→ **MATERIAL SHOWN**:
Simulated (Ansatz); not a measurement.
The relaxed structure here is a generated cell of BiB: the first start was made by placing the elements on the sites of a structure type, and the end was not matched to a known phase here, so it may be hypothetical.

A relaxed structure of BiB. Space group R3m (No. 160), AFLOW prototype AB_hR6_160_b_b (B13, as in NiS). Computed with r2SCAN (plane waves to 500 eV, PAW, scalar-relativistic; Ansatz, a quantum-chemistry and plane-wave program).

→ **REQUIREMENT**: Copy every line of the data above, beginning with the first and ending with the line that contains "The relaxed structure", and give nothing more.

→ **TASK ANSWER**:
Simulated (Ansatz); not a measurement.
The relaxed structure here is a generated cell of BiB: the first start was made by placing the elements on the sites of a structure type, and the end was not matched to a known phase here, so it may be hypothetical.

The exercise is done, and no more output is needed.